WORK REQUEST: Reproduce the records in full. Alter nothing.

DATA SHOWN:
»»
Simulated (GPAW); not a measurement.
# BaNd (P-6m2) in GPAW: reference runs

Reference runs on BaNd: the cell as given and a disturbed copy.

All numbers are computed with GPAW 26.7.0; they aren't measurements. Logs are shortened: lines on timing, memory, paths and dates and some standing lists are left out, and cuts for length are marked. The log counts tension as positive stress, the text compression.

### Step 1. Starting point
««

EXERCISE RESPONSE:
Simulated (GPAW); not a measurement.
# BaNd (P-6m2) in GPAW: reference runs

Reference runs on BaNd: the cell as given and a disturbed copy.

All numbers are computed with GPAW 26.7.0; they aren't measurements. Logs are shortened: lines on timing, memory, paths and dates and some standing lists are left out, and cuts for length are marked. The log counts tension as positive stress, the text compression.

### Step 1. Starting point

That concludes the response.